● **TASK ITEM**
Output a verbatim copy of the data, cut off after the line that contains "10 | 7.45 |".

● **ENTRIES SHOWN**
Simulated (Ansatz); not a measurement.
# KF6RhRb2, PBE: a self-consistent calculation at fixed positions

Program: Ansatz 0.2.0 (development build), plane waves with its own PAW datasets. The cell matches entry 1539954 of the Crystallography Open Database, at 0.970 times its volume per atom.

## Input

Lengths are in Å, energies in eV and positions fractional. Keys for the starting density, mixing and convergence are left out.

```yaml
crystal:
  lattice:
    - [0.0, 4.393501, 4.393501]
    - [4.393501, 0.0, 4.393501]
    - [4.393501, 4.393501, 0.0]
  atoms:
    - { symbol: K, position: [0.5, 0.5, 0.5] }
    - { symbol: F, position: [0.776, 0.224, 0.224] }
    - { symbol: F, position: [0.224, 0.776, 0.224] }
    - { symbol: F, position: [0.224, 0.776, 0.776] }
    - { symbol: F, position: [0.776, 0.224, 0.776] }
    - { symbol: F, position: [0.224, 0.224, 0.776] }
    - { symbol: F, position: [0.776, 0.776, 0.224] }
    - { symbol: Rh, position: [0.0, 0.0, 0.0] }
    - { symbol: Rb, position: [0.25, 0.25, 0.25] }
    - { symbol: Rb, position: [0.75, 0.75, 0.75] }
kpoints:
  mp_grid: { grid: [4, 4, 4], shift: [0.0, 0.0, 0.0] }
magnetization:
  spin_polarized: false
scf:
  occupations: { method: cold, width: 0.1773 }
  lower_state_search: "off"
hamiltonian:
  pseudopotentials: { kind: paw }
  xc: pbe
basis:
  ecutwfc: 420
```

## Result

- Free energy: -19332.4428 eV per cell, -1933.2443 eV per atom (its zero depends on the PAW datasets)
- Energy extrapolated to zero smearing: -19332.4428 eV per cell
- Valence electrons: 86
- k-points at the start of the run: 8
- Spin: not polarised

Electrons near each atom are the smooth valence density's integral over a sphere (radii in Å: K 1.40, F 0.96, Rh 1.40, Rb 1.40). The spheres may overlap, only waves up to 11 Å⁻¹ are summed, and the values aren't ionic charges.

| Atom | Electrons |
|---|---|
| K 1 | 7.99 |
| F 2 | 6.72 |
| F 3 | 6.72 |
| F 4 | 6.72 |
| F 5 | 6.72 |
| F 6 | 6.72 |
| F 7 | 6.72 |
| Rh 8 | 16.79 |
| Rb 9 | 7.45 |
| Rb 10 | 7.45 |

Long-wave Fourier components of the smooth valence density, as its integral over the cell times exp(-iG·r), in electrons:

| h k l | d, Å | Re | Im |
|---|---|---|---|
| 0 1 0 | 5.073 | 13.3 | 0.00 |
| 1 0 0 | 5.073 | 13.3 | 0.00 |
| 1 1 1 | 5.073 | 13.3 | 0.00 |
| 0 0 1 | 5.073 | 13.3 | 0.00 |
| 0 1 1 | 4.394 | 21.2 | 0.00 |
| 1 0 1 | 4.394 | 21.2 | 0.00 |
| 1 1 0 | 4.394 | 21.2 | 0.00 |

● **YOUR RESPONSE**
Simulated (Ansatz); not a measurement.
# KF6RhRb2, PBE: a self-consistent calculation at fixed positions

Program: Ansatz 0.2.0 (development build), plane waves with its own PAW datasets. The cell matches entry 1539954 of the Crystallography Open Database, at 0.970 times its volume per atom.

## Input

Lengths are in Å, energies in eV and positions fractional. Keys for the starting density, mixing and convergence are left out.

```yaml
crystal:
  lattice:
    - [0.0, 4.393501, 4.393501]
    - [4.393501, 0.0, 4.393501]
    - [4.393501, 4.393501, 0.0]
  atoms:
    - { symbol: K, position: [0.5, 0.5, 0.5] }
    - { symbol: F, position: [0.776, 0.224, 0.224] }
    - { symbol: F, position: [0.224, 0.776, 0.224] }
    - { symbol: F, position: [0.224, 0.776, 0.776] }
    - { symbol: F, position: [0.776, 0.224, 0.776] }
    - { symbol: F, position: [0.224, 0.224, 0.776] }
    - { symbol: F, position: [0.776, 0.776, 0.224] }
    - { symbol: Rh, position: [0.0, 0.0, 0.0] }
    - { symbol: Rb, position: [0.25, 0.25, 0.25] }
    - { symbol: Rb, position: [0.75, 0.75, 0.75] }
kpoints:
  mp_grid: { grid: [4, 4, 4], shift: [0.0, 0.0, 0.0] }
magnetization:
  spin_polarized: false
scf:
  occupations: { method: cold, width: 0.1773 }
  lower_state_search: "off"
hamiltonian:
  pseudopotentials: { kind: paw }
  xc: pbe
basis:
  ecutwfc: 420
```

## Result

- Free energy: -19332.4428 eV per cell, -1933.2443 eV per atom (its zero depends on the PAW datasets)
- Energy extrapolated to zero smearing: -19332.4428 eV per cell
- Valence electrons: 86
- k-points at the start of the run: 8
- Spin: not polarised

Electrons near each atom are the smooth valence density's integral over a sphere (radii in Å: K 1.40, F 0.96, Rh 1.40, Rb 1.40). The spheres may overlap, only waves up to 11 Å⁻¹ are summed, and the values aren't ionic charges.

| Atom | Electrons |
|---|---|
| K 1 | 7.99 |
| F 2 | 6.72 |
| F 3 | 6.72 |
| F 4 | 6.72 |
| F 5 | 6.72 |
| F 6 | 6.72 |
| F 7 | 6.72 |
| Rh 8 | 16.79 |
| Rb 9 | 7.45 |
| Rb 10 | 7.45 |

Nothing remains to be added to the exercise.